- _Brief_:
Starting at the first line and ending at the last, reproduce the records below exactly.

- _Information given_:
######

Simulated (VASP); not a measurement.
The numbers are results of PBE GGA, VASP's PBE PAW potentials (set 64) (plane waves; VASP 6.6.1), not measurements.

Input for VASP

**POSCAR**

######

- _Task result_:
Simulated (VASP); not a measurement.
The numbers are results of PBE GGA, VASP's PBE PAW potentials (set 64) (plane waves; VASP 6.6.1), not measurements.

Input for VASP

**POSCAR**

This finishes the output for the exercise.